**Assignment**.
Without omitting anything, return the records precisely as given.

-*-*-
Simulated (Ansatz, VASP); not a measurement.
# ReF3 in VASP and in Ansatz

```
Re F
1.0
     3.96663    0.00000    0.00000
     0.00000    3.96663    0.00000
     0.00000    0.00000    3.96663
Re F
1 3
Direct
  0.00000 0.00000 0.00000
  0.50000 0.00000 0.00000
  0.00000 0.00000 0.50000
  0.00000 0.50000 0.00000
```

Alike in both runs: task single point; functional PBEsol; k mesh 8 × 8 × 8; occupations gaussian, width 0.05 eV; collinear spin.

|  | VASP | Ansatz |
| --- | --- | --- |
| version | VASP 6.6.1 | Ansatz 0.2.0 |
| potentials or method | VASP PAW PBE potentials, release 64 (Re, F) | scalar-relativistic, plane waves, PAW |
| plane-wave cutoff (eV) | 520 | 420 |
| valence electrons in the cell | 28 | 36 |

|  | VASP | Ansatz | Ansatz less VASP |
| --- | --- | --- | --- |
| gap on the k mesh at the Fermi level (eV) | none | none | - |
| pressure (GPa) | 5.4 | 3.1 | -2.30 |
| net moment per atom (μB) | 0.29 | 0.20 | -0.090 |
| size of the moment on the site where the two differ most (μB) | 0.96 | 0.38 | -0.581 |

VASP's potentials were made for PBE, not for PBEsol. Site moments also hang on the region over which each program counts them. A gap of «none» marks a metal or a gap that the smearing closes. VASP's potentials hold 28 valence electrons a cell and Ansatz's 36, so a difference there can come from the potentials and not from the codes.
-*-*-

**Expected answer**.
Simulated (Ansatz, VASP); not a measurement.
# ReF3 in VASP and in Ansatz

```
Re F
1.0
     3.96663    0.00000    0.00000
     0.00000    3.96663    0.00000
     0.00000    0.00000    3.96663
Re F
1 3
Direct
  0.00000 0.00000 0.00000
  0.50000 0.00000 0.00000
  0.00000 0.00000 0.50000
  0.00000 0.50000 0.00000
```

Alike in both runs: task single point; functional PBEsol; k mesh 8 × 8 × 8; occupations gaussian, width 0.05 eV; collinear spin.

|  | VASP | Ansatz |
| --- | --- | --- |
| version | VASP 6.6.1 | Ansatz 0.2.0 |
| potentials or method | VASP PAW PBE potentials, release 64 (Re, F) | scalar-relativistic, plane waves, PAW |
| plane-wave cutoff (eV) | 520 | 420 |
| valence electrons in the cell | 28 | 36 |

|  | VASP | Ansatz | Ansatz less VASP |
| --- | --- | --- | --- |
| gap on the k mesh at the Fermi level (eV) | none | none | - |
| pressure (GPa) | 5.4 | 3.1 | -2.30 |
| net moment per atom (μB) | 0.29 | 0.20 | -0.090 |
| size of the moment on the site where the two differ most (μB) | 0.96 | 0.38 | -0.581 |

VASP's potentials were made for PBE, not for PBEsol. Site moments also hang on the region over which each program counts them. A gap of «none» marks a metal or a gap that the smearing closes. VASP's potentials hold 28 valence electrons a cell and Ansatz's 36, so a difference there can come from the potentials and not from the codes.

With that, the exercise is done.